• **BRIEF**
Lines from the beginning of the data through the line containing "A: Hydrogen: up" are to be copied exactly, with no other line included.

• **DATA EXTRACTS**
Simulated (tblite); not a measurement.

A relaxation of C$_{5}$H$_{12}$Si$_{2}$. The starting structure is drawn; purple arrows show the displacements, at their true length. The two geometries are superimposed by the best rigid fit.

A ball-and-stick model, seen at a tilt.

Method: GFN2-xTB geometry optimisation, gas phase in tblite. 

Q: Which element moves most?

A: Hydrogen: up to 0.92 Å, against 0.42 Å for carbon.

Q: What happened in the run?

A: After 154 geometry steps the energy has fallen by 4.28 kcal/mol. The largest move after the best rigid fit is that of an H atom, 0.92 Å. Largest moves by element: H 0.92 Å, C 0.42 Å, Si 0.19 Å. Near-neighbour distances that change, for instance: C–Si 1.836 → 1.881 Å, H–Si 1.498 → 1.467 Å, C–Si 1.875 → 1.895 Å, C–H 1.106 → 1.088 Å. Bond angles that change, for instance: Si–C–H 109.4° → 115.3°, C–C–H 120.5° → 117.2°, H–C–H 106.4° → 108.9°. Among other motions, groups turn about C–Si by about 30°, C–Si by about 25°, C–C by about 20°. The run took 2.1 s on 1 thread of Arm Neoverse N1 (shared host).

• **EXERCISE OUTPUT**
Simulated (tblite); not a measurement.

A relaxation of C$_{5}$H$_{12}$Si$_{2}$. The starting structure is drawn; purple arrows show the displacements, at their true length. The two geometries are superimposed by the best rigid fit.

A ball-and-stick model, seen at a tilt.

Method: GFN2-xTB geometry optimisation, gas phase in tblite. 

Q: Which element moves most?

A: Hydrogen: up to 0.92 Å, against 0.42 Å for carbon.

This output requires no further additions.